⟨
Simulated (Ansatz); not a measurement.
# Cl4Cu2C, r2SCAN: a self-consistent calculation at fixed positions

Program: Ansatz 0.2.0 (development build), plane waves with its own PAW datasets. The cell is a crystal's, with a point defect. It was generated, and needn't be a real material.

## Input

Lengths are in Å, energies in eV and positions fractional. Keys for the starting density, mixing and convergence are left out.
⟩

# WORK REQUEST
Copy out the material above in full.

# EXERCISE ANSWER
Simulated (Ansatz); not a measurement.
# Cl4Cu2C, r2SCAN: a self-consistent calculation at fixed positions

Program: Ansatz 0.2.0 (development build), plane waves with its own PAW datasets. The cell is a crystal's, with a point defect. It was generated, and needn't be a real material.

## Input

Lengths are in Å, energies in eV and positions fractional. Keys for the starting density, mixing and convergence are left out.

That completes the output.